*** Given information ***

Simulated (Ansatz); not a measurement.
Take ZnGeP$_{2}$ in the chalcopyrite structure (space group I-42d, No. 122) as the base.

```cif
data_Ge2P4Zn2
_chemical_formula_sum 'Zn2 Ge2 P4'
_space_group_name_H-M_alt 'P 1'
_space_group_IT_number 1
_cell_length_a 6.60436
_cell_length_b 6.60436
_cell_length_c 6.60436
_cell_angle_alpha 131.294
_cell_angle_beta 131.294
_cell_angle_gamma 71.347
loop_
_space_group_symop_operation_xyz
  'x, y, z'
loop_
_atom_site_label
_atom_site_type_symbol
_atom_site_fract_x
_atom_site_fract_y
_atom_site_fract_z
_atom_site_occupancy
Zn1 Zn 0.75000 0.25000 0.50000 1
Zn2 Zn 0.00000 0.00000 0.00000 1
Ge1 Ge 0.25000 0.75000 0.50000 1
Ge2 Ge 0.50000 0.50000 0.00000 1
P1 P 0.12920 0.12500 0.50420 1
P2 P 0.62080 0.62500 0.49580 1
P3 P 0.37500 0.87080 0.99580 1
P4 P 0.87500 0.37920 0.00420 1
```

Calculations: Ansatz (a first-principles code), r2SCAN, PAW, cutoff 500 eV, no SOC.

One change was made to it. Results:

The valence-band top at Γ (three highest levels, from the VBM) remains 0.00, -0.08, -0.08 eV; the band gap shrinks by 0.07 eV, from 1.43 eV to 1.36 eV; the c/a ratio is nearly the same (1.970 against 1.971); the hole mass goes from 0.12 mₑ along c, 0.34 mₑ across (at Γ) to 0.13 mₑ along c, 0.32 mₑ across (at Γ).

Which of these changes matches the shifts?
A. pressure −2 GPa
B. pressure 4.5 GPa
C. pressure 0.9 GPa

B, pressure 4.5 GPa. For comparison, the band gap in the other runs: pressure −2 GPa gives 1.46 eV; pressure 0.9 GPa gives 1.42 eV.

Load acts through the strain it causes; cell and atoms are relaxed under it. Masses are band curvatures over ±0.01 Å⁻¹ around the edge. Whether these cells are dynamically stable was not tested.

*** End of Given information ***

-- Assigned task --
Retype the entries exactly from the first line, stopping after the line with "One change was".

-- Expected answer --
Simulated (Ansatz); not a measurement.
Take ZnGeP$_{2}$ in the chalcopyrite structure (space group I-42d, No. 122) as the base.

```cif
data_Ge2P4Zn2
_chemical_formula_sum 'Zn2 Ge2 P4'
_space_group_name_H-M_alt 'P 1'
_space_group_IT_number 1
_cell_length_a 6.60436
_cell_length_b 6.60436
_cell_length_c 6.60436
_cell_angle_alpha 131.294
_cell_angle_beta 131.294
_cell_angle_gamma 71.347
loop_
_space_group_symop_operation_xyz
  'x, y, z'
loop_
_atom_site_label
_atom_site_type_symbol
_atom_site_fract_x
_atom_site_fract_y
_atom_site_fract_z
_atom_site_occupancy
Zn1 Zn 0.75000 0.25000 0.50000 1
Zn2 Zn 0.00000 0.00000 0.00000 1
Ge1 Ge 0.25000 0.75000 0.50000 1
Ge2 Ge 0.50000 0.50000 0.00000 1
P1 P 0.12920 0.12500 0.50420 1
P2 P 0.62080 0.62500 0.49580 1
P3 P 0.37500 0.87080 0.99580 1
P4 P 0.87500 0.37920 0.00420 1
```

Calculations: Ansatz (a first-principles code), r2SCAN, PAW, cutoff 500 eV, no SOC.

One change was made to it. Results:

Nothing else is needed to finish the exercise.